* [EXCERPTED RECORDS]:
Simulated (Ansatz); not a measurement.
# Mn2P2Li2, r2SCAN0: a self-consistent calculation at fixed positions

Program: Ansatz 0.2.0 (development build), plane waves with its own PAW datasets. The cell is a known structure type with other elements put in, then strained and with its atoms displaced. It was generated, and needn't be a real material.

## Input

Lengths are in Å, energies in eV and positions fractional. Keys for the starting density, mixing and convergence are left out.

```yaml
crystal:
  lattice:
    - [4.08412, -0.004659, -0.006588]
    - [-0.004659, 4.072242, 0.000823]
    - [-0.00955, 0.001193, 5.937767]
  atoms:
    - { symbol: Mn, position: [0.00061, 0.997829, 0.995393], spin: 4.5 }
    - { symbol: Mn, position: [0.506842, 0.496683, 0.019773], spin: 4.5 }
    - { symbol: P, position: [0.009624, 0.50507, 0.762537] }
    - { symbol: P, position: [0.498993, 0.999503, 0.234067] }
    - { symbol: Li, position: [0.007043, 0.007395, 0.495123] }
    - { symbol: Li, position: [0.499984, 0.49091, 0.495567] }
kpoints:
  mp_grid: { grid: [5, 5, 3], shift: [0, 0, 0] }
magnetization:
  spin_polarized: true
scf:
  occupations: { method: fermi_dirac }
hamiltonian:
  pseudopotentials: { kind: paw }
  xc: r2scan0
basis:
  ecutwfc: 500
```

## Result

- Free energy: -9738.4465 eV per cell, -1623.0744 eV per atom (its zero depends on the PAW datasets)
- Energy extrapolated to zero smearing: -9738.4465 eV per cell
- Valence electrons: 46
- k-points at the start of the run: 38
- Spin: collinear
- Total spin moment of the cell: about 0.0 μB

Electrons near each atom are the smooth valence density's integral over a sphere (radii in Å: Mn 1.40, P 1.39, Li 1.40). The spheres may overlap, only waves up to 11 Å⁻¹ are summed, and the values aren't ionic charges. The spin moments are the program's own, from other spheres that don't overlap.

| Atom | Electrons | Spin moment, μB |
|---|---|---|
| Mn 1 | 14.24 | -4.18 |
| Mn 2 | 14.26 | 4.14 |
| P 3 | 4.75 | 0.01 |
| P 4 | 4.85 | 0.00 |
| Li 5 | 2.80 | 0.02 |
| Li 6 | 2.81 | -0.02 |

* [WORK ITEM]: Copy, please, every line from the start of the entries down to the line that holds "# Mn2P2Li2, r2SCAN0: a", with both of those lines included and no others.

* [RESPONSE]:
Simulated (Ansatz); not a measurement.
# Mn2P2Li2, r2SCAN0: a self-consistent calculation at fixed positions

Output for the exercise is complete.